__WORK TASK__. Each entry in the listing below should be restated word for word.

[ENTRIES SHOWN — start]

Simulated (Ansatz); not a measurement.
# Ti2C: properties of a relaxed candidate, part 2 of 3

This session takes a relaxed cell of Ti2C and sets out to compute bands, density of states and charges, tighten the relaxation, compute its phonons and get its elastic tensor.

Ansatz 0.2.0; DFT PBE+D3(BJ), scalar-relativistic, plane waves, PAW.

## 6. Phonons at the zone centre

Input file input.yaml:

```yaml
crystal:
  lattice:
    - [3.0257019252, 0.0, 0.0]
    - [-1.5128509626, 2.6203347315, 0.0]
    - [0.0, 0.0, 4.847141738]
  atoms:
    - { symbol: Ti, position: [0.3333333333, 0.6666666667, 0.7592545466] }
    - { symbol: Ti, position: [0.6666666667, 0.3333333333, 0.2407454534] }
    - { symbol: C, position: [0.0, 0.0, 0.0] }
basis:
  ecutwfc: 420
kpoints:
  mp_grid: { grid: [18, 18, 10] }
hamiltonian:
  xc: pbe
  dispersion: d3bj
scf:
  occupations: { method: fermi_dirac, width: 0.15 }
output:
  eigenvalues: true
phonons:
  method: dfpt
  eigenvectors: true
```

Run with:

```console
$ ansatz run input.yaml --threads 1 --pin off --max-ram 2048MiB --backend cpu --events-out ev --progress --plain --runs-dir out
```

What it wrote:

[ENTRIES SHOWN — finish]

__YOUR SOLUTION__.
Simulated (Ansatz); not a measurement.
# Ti2C: properties of a relaxed candidate, part 2 of 3

This session takes a relaxed cell of Ti2C and sets out to compute bands, density of states and charges, tighten the relaxation, compute its phonons and get its elastic tensor.

Ansatz 0.2.0; DFT PBE+D3(BJ), scalar-relativistic, plane waves, PAW.

## 6. Phonons at the zone centre

Input file input.yaml:

```yaml
crystal:
  lattice:
    - [3.0257019252, 0.0, 0.0]
    - [-1.5128509626, 2.6203347315, 0.0]
    - [0.0, 0.0, 4.847141738]
  atoms:
    - { symbol: Ti, position: [0.3333333333, 0.6666666667, 0.7592545466] }
    - { symbol: Ti, position: [0.6666666667, 0.3333333333, 0.2407454534] }
    - { symbol: C, position: [0.0, 0.0, 0.0] }
basis:
  ecutwfc: 420
kpoints:
  mp_grid: { grid: [18, 18, 10] }
hamiltonian:
  xc: pbe
  dispersion: d3bj
scf:
  occupations: { method: fermi_dirac, width: 0.15 }
output:
  eigenvalues: true
phonons:
  method: dfpt
  eigenvectors: true
```

Run with:

```console
$ ansatz run input.yaml --threads 1 --pin off --max-ram 2048MiB --backend cpu --events-out ev --progress --plain --runs-dir out
```

What it wrote:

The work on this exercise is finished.